Exercise:
From the line that contains "The cell came" through the line that contains "Density of states (tetrahedra, averaged", output every line of the listing below exactly and leave out all the rest.

Stored data:
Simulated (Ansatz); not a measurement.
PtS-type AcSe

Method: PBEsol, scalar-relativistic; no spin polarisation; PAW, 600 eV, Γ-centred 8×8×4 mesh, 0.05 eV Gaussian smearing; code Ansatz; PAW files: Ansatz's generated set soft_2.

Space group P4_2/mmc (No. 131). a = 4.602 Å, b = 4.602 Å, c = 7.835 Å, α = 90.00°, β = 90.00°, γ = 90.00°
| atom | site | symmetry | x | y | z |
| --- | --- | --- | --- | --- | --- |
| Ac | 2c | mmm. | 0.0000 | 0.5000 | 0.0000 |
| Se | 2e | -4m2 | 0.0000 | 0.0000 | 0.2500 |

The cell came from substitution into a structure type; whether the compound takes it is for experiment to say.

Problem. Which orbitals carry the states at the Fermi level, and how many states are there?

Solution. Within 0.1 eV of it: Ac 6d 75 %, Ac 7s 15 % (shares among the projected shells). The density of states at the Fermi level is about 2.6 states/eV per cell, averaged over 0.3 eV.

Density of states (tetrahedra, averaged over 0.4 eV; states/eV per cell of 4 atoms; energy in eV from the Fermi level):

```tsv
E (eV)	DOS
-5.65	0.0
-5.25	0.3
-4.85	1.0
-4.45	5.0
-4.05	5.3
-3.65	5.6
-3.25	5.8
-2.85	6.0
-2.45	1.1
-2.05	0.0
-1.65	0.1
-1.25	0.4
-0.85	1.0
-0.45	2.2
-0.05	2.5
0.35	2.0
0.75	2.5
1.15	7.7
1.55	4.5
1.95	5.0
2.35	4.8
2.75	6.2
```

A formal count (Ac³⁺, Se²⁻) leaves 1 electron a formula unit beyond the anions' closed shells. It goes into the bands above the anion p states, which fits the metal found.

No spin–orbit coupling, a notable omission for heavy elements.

Answer area:
The cell came from substitution into a structure type; whether the compound takes it is for experiment to say.

Problem. Which orbitals carry the states at the Fermi level, and how many states are there?

Solution. Within 0.1 eV of it: Ac 6d 75 %, Ac 7s 15 % (shares among the projected shells). The density of states at the Fermi level is about 2.6 states/eV per cell, averaged over 0.3 eV.

Density of states (tetrahedra, averaged over 0.4 eV; states/eV per cell of 4 atoms; energy in eV from the Fermi level):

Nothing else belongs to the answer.